Dataset excerpts:
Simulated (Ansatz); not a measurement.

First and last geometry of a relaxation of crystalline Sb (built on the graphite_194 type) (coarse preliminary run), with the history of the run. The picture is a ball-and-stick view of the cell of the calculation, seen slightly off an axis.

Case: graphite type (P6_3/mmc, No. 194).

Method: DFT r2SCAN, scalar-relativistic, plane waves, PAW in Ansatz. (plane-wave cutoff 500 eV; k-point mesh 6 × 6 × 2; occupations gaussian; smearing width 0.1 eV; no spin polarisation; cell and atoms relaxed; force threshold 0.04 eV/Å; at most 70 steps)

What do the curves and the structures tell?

Action item: An exact copy of the listing above is all the answer should hold.

Task answer:
Simulated (Ansatz); not a measurement.

First and last geometry of a relaxation of crystalline Sb (built on the graphite_194 type) (coarse preliminary run), with the history of the run. The picture is a ball-and-stick view of the cell of the calculation, seen slightly off an axis.

Case: graphite type (P6_3/mmc, No. 194).

Method: DFT r2SCAN, scalar-relativistic, plane waves, PAW in Ansatz. (plane-wave cutoff 500 eV; k-point mesh 6 × 6 × 2; occupations gaussian; smearing width 0.1 eV; no spin polarisation; cell and atoms relaxed; force threshold 0.04 eV/Å; at most 70 steps)

What do the curves and the structures tell?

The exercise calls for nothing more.